◆ SUPPLIED RECORDS ◆
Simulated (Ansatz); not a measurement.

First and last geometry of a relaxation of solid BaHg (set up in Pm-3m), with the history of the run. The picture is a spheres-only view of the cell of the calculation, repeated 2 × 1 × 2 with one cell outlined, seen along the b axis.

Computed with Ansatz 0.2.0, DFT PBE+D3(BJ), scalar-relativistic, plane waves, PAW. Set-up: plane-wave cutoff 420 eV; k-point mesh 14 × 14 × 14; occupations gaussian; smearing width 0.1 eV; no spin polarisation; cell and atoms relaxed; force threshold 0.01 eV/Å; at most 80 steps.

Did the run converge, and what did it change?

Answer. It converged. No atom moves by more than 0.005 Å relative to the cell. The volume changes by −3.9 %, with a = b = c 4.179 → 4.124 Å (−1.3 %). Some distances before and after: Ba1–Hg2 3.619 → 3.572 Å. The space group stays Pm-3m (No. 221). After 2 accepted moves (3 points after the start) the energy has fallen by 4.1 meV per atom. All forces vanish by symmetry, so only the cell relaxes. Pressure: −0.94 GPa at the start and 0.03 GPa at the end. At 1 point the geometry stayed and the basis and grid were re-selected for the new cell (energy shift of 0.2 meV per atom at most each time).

◆ WORK TASK ◆
Your reply needs to reproduce all of the listing exactly.

◆ TASK RESULT ◆
Simulated (Ansatz); not a measurement.

First and last geometry of a relaxation of solid BaHg (set up in Pm-3m), with the history of the run. The picture is a spheres-only view of the cell of the calculation, repeated 2 × 1 × 2 with one cell outlined, seen along the b axis.

Computed with Ansatz 0.2.0, DFT PBE+D3(BJ), scalar-relativistic, plane waves, PAW. Set-up: plane-wave cutoff 420 eV; k-point mesh 14 × 14 × 14; occupations gaussian; smearing width 0.1 eV; no spin polarisation; cell and atoms relaxed; force threshold 0.01 eV/Å; at most 80 steps.

Did the run converge, and what did it change?

Answer. It converged. No atom moves by more than 0.005 Å relative to the cell. The volume changes by −3.9 %, with a = b = c 4.179 → 4.124 Å (−1.3 %). Some distances before and after: Ba1–Hg2 3.619 → 3.572 Å. The space group stays Pm-3m (No. 221). After 2 accepted moves (3 points after the start) the energy has fallen by 4.1 meV per atom. All forces vanish by symmetry, so only the cell relaxes. Pressure: −0.94 GPa at the start and 0.03 GPa at the end. At 1 point the geometry stayed and the basis and grid were re-selected for the new cell (energy shift of 0.2 meV per atom at most each time).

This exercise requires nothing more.